- _Assignment_
Your output should be the lines from the start of the data through the line containing "## Step 1: The cell of the first run", exactly and nothing more.

*** Begin section ***

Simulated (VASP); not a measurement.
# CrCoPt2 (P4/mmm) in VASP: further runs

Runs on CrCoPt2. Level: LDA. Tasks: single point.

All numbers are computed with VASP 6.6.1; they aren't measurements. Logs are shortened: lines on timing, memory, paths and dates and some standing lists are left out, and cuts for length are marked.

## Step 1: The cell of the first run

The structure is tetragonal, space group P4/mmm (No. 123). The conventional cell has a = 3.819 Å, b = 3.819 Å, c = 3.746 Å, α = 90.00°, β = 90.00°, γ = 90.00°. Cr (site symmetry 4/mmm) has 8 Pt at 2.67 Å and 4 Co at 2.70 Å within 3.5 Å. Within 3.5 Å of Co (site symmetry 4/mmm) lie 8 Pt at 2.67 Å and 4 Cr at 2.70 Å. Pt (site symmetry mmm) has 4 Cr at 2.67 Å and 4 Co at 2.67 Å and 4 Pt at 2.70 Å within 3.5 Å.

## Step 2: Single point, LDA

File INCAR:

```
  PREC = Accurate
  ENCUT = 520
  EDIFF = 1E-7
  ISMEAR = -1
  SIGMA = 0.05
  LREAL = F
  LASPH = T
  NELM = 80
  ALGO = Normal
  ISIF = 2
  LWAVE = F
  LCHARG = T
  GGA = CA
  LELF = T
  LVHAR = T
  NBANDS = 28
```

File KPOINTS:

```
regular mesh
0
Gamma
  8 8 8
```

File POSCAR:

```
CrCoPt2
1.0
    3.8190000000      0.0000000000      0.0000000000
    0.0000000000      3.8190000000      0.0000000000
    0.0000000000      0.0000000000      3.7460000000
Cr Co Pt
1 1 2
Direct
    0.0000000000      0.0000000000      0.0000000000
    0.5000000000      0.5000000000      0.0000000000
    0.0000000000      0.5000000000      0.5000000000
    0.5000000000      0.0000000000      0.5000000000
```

*** End section ***

- _Answer space_
Simulated (VASP); not a measurement.
# CrCoPt2 (P4/mmm) in VASP: further runs

Runs on CrCoPt2. Level: LDA. Tasks: single point.

All numbers are computed with VASP 6.6.1; they aren't measurements. Logs are shortened: lines on timing, memory, paths and dates and some standing lists are left out, and cuts for length are marked.

## Step 1: The cell of the first run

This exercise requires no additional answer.